** RECORDED INFORMATION **
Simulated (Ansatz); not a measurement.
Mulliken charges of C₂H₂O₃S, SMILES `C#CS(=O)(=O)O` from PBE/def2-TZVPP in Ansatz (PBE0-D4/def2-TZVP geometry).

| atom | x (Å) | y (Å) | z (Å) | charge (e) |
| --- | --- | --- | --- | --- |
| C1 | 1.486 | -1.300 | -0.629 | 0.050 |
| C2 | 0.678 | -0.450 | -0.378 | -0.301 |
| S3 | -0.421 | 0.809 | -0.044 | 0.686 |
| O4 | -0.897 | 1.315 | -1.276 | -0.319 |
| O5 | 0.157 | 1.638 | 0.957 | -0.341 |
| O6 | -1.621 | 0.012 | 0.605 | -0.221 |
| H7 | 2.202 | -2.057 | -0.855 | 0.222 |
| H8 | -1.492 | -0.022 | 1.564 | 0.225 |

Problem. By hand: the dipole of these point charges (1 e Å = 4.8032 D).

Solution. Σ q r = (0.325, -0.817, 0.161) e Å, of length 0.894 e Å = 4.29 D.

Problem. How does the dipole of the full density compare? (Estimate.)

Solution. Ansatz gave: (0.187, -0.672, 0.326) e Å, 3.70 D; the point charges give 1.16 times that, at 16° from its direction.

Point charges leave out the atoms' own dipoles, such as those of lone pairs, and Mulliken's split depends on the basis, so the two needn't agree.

** ACTION ITEM **
Please write the data above out again, exactly the same.

** EXERCISE OUTPUT **
Simulated (Ansatz); not a measurement.
Mulliken charges of C₂H₂O₃S, SMILES `C#CS(=O)(=O)O` from PBE/def2-TZVPP in Ansatz (PBE0-D4/def2-TZVP geometry).

| atom | x (Å) | y (Å) | z (Å) | charge (e) |
| --- | --- | --- | --- | --- |
| C1 | 1.486 | -1.300 | -0.629 | 0.050 |
| C2 | 0.678 | -0.450 | -0.378 | -0.301 |
| S3 | -0.421 | 0.809 | -0.044 | 0.686 |
| O4 | -0.897 | 1.315 | -1.276 | -0.319 |
| O5 | 0.157 | 1.638 | 0.957 | -0.341 |
| O6 | -1.621 | 0.012 | 0.605 | -0.221 |
| H7 | 2.202 | -2.057 | -0.855 | 0.222 |
| H8 | -1.492 | -0.022 | 1.564 | 0.225 |

Problem. By hand: the dipole of these point charges (1 e Å = 4.8032 D).

Solution. Σ q r = (0.325, -0.817, 0.161) e Å, of length 0.894 e Å = 4.29 D.

Problem. How does the dipole of the full density compare? (Estimate.)

Solution. Ansatz gave: (0.187, -0.672, 0.326) e Å, 3.70 D; the point charges give 1.16 times that, at 16° from its direction.

Point charges leave out the atoms' own dipoles, such as those of lone pairs, and Mulliken's split depends on the basis, so the two needn't agree.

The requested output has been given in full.